----------------------------------------

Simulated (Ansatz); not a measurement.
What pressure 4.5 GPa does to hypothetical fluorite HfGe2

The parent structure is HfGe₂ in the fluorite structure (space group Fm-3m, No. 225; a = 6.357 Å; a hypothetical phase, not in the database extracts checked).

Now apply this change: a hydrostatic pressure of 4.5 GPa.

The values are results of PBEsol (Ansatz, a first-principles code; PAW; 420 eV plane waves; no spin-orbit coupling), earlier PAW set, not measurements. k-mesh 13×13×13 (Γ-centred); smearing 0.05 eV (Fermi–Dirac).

----------------------------------------

* Activity
Please transcribe all of the records, keeping every line exactly as it is.

* Response
Simulated (Ansatz); not a measurement.
What pressure 4.5 GPa does to hypothetical fluorite HfGe2

The parent structure is HfGe₂ in the fluorite structure (space group Fm-3m, No. 225; a = 6.357 Å; a hypothetical phase, not in the database extracts checked).

Now apply this change: a hydrostatic pressure of 4.5 GPa.

The values are results of PBEsol (Ansatz, a first-principles code; PAW; 420 eV plane waves; no spin-orbit coupling), earlier PAW set, not measurements. k-mesh 13×13×13 (Γ-centred); smearing 0.05 eV (Fermi–Dirac).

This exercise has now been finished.